Set down exactly the lines in the records below that run from the line with "Where does this" to the line with "### 5 Relaxation on the finer mesh", inclusive, and nothing more.

DATASET RECORDS Block Start

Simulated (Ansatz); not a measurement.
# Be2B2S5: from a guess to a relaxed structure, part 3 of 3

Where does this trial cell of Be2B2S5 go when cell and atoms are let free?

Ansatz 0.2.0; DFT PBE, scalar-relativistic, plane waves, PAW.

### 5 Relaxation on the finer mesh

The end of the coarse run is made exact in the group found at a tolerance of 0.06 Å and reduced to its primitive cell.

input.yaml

DATASET RECORDS Block End

* **SOLUTION**:
Where does this trial cell of Be2B2S5 go when cell and atoms are let free?

Ansatz 0.2.0; DFT PBE, scalar-relativistic, plane waves, PAW.

### 5 Relaxation on the finer mesh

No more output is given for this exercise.